_Work instruction_. Only a slice of the listing below is wanted. Retype the lines from the one containing "Aim: predict the" through the one containing "### 2 Relaxing the molecule with GFN2-xTB", exactly, both ends included.

_Raw data_.
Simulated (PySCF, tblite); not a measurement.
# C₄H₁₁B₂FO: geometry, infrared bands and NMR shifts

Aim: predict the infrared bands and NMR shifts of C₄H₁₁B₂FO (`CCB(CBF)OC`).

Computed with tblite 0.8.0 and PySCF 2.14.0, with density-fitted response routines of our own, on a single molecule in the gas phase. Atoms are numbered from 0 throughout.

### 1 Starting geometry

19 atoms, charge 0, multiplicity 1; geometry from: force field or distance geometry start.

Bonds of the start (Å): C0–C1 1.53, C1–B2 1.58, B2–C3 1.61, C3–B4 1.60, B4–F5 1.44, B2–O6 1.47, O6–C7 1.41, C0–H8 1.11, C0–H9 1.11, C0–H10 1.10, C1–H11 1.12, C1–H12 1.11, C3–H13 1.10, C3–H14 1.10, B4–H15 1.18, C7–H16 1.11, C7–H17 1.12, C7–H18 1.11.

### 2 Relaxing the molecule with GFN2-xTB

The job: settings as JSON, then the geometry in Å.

_Exercise output_.
Aim: predict the infrared bands and NMR shifts of C₄H₁₁B₂FO (`CCB(CBF)OC`).

Computed with tblite 0.8.0 and PySCF 2.14.0, with density-fitted response routines of our own, on a single molecule in the gas phase. Atoms are numbered from 0 throughout.

### 1 Starting geometry

19 atoms, charge 0, multiplicity 1; geometry from: force field or distance geometry start.

Bonds of the start (Å): C0–C1 1.53, C1–B2 1.58, B2–C3 1.61, C3–B4 1.60, B4–F5 1.44, B2–O6 1.47, O6–C7 1.41, C0–H8 1.11, C0–H9 1.11, C0–H10 1.10, C1–H11 1.12, C1–H12 1.11, C3–H13 1.10, C3–H14 1.10, B4–H15 1.18, C7–H16 1.11, C7–H17 1.12, C7–H18 1.11.

### 2 Relaxing the molecule with GFN2-xTB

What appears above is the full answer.